→ WORK REQUEST
All of the entries need to be written out again, exactly as they are.

╭──

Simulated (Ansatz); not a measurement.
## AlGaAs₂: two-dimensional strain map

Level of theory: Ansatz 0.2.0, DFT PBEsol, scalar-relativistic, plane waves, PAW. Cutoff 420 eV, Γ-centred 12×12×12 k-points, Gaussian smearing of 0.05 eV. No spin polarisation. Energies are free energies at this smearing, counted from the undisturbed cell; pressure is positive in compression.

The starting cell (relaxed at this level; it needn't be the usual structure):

╰──

→ RESPONSE BOX
Simulated (Ansatz); not a measurement.
## AlGaAs₂: two-dimensional strain map

Level of theory: Ansatz 0.2.0, DFT PBEsol, scalar-relativistic, plane waves, PAW. Cutoff 420 eV, Γ-centred 12×12×12 k-points, Gaussian smearing of 0.05 eV. No spin polarisation. Energies are free energies at this smearing, counted from the undisturbed cell; pressure is positive in compression.

The starting cell (relaxed at this level; it needn't be the usual structure):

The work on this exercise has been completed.